• **Exercise**:
Copy out the listing exactly.

• **Source information**:
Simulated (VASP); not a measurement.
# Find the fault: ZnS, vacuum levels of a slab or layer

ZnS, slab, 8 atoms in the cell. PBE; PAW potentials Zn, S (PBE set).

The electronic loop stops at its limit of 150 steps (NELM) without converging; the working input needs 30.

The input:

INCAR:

• **Expected answer**:
Simulated (VASP); not a measurement.
# Find the fault: ZnS, vacuum levels of a slab or layer

ZnS, slab, 8 atoms in the cell. PBE; PAW potentials Zn, S (PBE set).

The electronic loop stops at its limit of 150 steps (NELM) without converging; the working input needs 30.

The input:

INCAR:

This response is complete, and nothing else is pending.